• **TASK ITEM**:
Please copy out the entries until you have copied the line that contains "Give the symmetry (Schoenflies symbol).", beginning with the first line.

RAW DATA START

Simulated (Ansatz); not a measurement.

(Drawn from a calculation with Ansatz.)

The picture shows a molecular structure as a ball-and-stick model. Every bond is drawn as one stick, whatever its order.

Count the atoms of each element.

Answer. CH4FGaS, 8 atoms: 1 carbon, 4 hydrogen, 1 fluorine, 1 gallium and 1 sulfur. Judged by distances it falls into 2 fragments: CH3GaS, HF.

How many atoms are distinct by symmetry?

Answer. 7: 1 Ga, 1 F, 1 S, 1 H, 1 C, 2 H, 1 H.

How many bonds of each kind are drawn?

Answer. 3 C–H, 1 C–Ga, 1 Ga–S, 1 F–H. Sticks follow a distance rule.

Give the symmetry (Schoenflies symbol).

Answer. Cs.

RAW DATA END

• **EXERCISE OUTPUT**:
Simulated (Ansatz); not a measurement.

(Drawn from a calculation with Ansatz.)

The picture shows a molecular structure as a ball-and-stick model. Every bond is drawn as one stick, whatever its order.

Count the atoms of each element.

Answer. CH4FGaS, 8 atoms: 1 carbon, 4 hydrogen, 1 fluorine, 1 gallium and 1 sulfur. Judged by distances it falls into 2 fragments: CH3GaS, HF.

How many atoms are distinct by symmetry?

Answer. 7: 1 Ga, 1 F, 1 S, 1 H, 1 C, 2 H, 1 H.

How many bonds of each kind are drawn?

Answer. 3 C–H, 1 C–Ga, 1 Ga–S, 1 F–H. Sticks follow a distance rule.

Give the symmetry (Schoenflies symbol).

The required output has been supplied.